* Exercise *
Lines from the top of the listing down to the one with "### 1 The cell of the first run", inclusive, are to be copied exactly.

(Beginning of Extracted information)

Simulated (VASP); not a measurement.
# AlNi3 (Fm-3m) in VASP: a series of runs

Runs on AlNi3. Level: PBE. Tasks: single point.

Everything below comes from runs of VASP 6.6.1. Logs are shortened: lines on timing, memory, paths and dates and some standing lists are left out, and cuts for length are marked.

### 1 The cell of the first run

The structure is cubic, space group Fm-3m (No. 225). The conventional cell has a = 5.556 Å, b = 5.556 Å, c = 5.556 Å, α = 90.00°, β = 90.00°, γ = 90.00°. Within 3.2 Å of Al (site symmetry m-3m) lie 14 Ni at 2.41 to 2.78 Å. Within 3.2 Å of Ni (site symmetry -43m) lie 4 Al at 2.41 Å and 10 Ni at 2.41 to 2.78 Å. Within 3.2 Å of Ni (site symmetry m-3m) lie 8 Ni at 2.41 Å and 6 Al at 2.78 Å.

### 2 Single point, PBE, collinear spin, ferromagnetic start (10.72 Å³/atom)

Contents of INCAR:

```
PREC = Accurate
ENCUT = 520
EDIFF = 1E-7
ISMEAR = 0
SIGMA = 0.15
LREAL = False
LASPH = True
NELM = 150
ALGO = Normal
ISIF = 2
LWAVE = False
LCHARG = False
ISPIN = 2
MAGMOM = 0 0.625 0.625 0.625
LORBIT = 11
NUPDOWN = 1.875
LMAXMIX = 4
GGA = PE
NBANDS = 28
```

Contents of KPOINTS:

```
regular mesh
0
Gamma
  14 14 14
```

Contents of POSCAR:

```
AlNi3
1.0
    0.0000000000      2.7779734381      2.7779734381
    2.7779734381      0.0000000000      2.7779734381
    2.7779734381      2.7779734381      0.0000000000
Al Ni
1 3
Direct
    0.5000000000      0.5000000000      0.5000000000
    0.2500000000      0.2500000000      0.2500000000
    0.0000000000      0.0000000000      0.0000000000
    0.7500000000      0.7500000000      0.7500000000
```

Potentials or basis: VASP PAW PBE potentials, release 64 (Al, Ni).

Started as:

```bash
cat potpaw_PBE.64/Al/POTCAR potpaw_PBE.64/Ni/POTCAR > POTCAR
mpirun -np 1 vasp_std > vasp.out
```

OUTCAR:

(End of Extracted information)

* Written response *
Simulated (VASP); not a measurement.
# AlNi3 (Fm-3m) in VASP: a series of runs

Runs on AlNi3. Level: PBE. Tasks: single point.

Everything below comes from runs of VASP 6.6.1. Logs are shortened: lines on timing, memory, paths and dates and some standing lists are left out, and cuts for length are marked.

### 1 The cell of the first run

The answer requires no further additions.